### Work item
Each record below needs to be written out exactly as it appears.

### Data under study
--*--
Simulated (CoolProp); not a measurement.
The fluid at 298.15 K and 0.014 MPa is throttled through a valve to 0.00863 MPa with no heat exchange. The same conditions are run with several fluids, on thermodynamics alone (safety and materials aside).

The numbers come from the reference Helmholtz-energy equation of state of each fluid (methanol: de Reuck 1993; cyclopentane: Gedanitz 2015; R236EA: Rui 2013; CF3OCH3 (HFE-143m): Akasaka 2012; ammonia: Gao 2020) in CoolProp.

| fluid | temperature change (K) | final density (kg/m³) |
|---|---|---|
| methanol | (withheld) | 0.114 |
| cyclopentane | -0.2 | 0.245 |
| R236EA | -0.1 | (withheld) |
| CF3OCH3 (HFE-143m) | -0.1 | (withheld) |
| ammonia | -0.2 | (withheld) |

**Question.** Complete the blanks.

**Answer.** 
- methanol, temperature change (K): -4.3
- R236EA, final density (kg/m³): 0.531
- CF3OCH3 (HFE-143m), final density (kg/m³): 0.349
--*--

### Solution
Simulated (CoolProp); not a measurement.
The fluid at 298.15 K and 0.014 MPa is throttled through a valve to 0.00863 MPa with no heat exchange. The same conditions are run with several fluids, on thermodynamics alone (safety and materials aside).

The numbers come from the reference Helmholtz-energy equation of state of each fluid (methanol: de Reuck 1993; cyclopentane: Gedanitz 2015; R236EA: Rui 2013; CF3OCH3 (HFE-143m): Akasaka 2012; ammonia: Gao 2020) in CoolProp.

| fluid | temperature change (K) | final density (kg/m³) |
|---|---|---|
| methanol | (withheld) | 0.114 |
| cyclopentane | -0.2 | 0.245 |
| R236EA | -0.1 | (withheld) |
| CF3OCH3 (HFE-143m) | -0.1 | (withheld) |
| ammonia | -0.2 | (withheld) |

**Question.** Complete the blanks.

**Answer.** 
- methanol, temperature change (K): -4.3
- R236EA, final density (kg/m³): 0.531
- CF3OCH3 (HFE-143m), final density (kg/m³): 0.349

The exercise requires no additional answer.